Exercise: Write out the listing again, exactly as it appears below.

Start of Block

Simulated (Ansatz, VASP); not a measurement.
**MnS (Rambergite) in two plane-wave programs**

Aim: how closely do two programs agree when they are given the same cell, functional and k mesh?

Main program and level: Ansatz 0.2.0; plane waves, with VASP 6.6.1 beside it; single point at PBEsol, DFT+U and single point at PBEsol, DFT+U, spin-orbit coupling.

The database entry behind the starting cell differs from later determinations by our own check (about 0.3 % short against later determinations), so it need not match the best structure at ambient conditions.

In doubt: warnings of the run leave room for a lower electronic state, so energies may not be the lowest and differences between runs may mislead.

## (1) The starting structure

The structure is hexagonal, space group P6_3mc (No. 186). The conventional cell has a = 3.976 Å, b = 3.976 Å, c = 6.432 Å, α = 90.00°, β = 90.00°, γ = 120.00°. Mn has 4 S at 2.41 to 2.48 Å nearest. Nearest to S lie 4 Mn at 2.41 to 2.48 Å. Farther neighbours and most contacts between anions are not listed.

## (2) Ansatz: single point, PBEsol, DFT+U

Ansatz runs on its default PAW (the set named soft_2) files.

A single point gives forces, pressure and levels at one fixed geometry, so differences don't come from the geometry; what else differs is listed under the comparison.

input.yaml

End of Block

Solution:
Simulated (Ansatz, VASP); not a measurement.
**MnS (Rambergite) in two plane-wave programs**

Aim: how closely do two programs agree when they are given the same cell, functional and k mesh?

Main program and level: Ansatz 0.2.0; plane waves, with VASP 6.6.1 beside it; single point at PBEsol, DFT+U and single point at PBEsol, DFT+U, spin-orbit coupling.

The database entry behind the starting cell differs from later determinations by our own check (about 0.3 % short against later determinations), so it need not match the best structure at ambient conditions.

In doubt: warnings of the run leave room for a lower electronic state, so energies may not be the lowest and differences between runs may mislead.

## (1) The starting structure

The structure is hexagonal, space group P6_3mc (No. 186). The conventional cell has a = 3.976 Å, b = 3.976 Å, c = 6.432 Å, α = 90.00°, β = 90.00°, γ = 120.00°. Mn has 4 S at 2.41 to 2.48 Å nearest. Nearest to S lie 4 Mn at 2.41 to 2.48 Å. Farther neighbours and most contacts between anions are not listed.

## (2) Ansatz: single point, PBEsol, DFT+U

Ansatz runs on its default PAW (the set named soft_2) files.

A single point gives forces, pressure and levels at one fixed geometry, so differences don't come from the geometry; what else differs is listed under the comparison.

input.yaml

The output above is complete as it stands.